ASSIGNMENT >> Restate word for word the lines that begin the listing and end with the line holding "Ansatz; plane-wave PAW".

********
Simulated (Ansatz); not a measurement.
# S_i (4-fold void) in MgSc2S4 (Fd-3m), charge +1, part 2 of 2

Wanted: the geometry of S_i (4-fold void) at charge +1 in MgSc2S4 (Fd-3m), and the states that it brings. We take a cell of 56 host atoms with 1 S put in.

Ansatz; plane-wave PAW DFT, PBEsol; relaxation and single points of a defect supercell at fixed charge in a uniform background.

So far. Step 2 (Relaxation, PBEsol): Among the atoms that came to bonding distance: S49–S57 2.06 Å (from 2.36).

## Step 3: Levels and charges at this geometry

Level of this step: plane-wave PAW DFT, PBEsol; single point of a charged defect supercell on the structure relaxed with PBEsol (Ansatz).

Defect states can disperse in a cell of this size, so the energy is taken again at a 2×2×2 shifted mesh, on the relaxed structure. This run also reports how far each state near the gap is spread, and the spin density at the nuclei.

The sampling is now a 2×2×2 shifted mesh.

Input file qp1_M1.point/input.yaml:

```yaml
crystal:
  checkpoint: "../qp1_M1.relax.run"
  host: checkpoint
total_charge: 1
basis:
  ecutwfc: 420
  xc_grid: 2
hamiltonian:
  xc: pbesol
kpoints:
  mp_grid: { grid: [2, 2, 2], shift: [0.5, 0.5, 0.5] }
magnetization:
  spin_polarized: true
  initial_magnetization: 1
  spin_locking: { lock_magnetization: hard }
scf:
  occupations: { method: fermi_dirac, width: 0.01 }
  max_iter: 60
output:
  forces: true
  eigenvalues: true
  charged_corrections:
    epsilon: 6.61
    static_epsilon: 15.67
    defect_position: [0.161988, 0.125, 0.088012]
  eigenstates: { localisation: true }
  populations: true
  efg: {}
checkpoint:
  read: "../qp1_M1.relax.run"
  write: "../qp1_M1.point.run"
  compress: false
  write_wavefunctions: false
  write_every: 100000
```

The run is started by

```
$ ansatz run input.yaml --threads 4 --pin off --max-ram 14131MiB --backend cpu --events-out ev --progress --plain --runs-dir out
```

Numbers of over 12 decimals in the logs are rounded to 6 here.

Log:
********

WRITTEN ANSWER >>
Simulated (Ansatz); not a measurement.
# S_i (4-fold void) in MgSc2S4 (Fd-3m), charge +1, part 2 of 2

Wanted: the geometry of S_i (4-fold void) at charge +1 in MgSc2S4 (Fd-3m), and the states that it brings. We take a cell of 56 host atoms with 1 S put in.

Ansatz; plane-wave PAW DFT, PBEsol; relaxation and single points of a defect supercell at fixed charge in a uniform background.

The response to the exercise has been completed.